LISTED RECORDS section start
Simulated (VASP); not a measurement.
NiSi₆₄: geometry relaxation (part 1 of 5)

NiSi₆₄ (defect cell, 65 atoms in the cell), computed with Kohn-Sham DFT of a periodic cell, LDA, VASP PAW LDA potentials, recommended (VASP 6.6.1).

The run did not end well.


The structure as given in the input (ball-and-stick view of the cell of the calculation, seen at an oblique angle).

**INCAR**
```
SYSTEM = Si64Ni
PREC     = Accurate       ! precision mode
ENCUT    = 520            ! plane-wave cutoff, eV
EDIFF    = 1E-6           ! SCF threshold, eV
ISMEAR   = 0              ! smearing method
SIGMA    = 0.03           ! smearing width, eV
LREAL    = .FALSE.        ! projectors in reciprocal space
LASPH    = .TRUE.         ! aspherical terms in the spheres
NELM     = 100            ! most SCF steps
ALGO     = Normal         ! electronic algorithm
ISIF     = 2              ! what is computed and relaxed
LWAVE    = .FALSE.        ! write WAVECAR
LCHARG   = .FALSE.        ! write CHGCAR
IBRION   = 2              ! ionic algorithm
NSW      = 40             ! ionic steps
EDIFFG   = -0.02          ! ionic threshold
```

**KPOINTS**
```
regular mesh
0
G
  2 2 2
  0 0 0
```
LISTED RECORDS section end

**WORK INSTRUCTION**
Return every line of the data unchanged.

**SOLUTION**
Simulated (VASP); not a measurement.
NiSi₆₄: geometry relaxation (part 1 of 5)

NiSi₆₄ (defect cell, 65 atoms in the cell), computed with Kohn-Sham DFT of a periodic cell, LDA, VASP PAW LDA potentials, recommended (VASP 6.6.1).

The run did not end well.


The structure as given in the input (ball-and-stick view of the cell of the calculation, seen at an oblique angle).

**INCAR**
```
SYSTEM = Si64Ni
PREC     = Accurate       ! precision mode
ENCUT    = 520            ! plane-wave cutoff, eV
EDIFF    = 1E-6           ! SCF threshold, eV
ISMEAR   = 0              ! smearing method
SIGMA    = 0.03           ! smearing width, eV
LREAL    = .FALSE.        ! projectors in reciprocal space
LASPH    = .TRUE.         ! aspherical terms in the spheres
NELM     = 100            ! most SCF steps
ALGO     = Normal         ! electronic algorithm
ISIF     = 2              ! what is computed and relaxed
LWAVE    = .FALSE.        ! write WAVECAR
LCHARG   = .FALSE.        ! write CHGCAR
IBRION   = 2              ! ionic algorithm
NSW      = 40             ! ionic steps
EDIFFG   = -0.02          ! ionic threshold
```

**KPOINTS**
```
regular mesh
0
G
  2 2 2
  0 0 0
```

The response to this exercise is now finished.